_Action item_. Include in the output exactly the lines from the opening of the data through the line containing "POTCAR, in this", and nothing more.

_Dataset entries_.
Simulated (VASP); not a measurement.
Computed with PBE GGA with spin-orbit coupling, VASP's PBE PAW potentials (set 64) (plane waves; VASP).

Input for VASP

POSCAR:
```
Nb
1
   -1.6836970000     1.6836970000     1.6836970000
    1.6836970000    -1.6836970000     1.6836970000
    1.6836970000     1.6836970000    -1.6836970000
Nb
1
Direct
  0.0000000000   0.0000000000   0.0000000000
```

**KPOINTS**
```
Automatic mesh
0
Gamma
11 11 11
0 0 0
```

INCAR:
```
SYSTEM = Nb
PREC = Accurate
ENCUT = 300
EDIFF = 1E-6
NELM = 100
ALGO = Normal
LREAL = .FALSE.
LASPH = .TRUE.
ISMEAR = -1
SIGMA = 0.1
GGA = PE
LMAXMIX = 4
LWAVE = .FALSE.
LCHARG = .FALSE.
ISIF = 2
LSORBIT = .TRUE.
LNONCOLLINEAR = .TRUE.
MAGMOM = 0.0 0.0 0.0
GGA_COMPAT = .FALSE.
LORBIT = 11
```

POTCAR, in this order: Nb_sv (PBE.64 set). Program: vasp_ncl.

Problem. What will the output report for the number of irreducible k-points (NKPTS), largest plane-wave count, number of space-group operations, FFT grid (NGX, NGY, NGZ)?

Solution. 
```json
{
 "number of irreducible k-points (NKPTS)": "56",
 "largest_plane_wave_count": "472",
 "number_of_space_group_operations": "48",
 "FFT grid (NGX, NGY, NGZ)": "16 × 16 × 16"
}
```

_Exercise answer_.
Simulated (VASP); not a measurement.
Computed with PBE GGA with spin-orbit coupling, VASP's PBE PAW potentials (set 64) (plane waves; VASP).

Input for VASP

POSCAR:
```
Nb
1
   -1.6836970000     1.6836970000     1.6836970000
    1.6836970000    -1.6836970000     1.6836970000
    1.6836970000     1.6836970000    -1.6836970000
Nb
1
Direct
  0.0000000000   0.0000000000   0.0000000000
```

**KPOINTS**
```
Automatic mesh
0
Gamma
11 11 11
0 0 0
```

INCAR:
```
SYSTEM = Nb
PREC = Accurate
ENCUT = 300
EDIFF = 1E-6
NELM = 100
ALGO = Normal
LREAL = .FALSE.
LASPH = .TRUE.
ISMEAR = -1
SIGMA = 0.1
GGA = PE
LMAXMIX = 4
LWAVE = .FALSE.
LCHARG = .FALSE.
ISIF = 2
LSORBIT = .TRUE.
LNONCOLLINEAR = .TRUE.
MAGMOM = 0.0 0.0 0.0
GGA_COMPAT = .FALSE.
LORBIT = 11
```

POTCAR, in this order: Nb_sv (PBE.64 set). Program: vasp_ncl.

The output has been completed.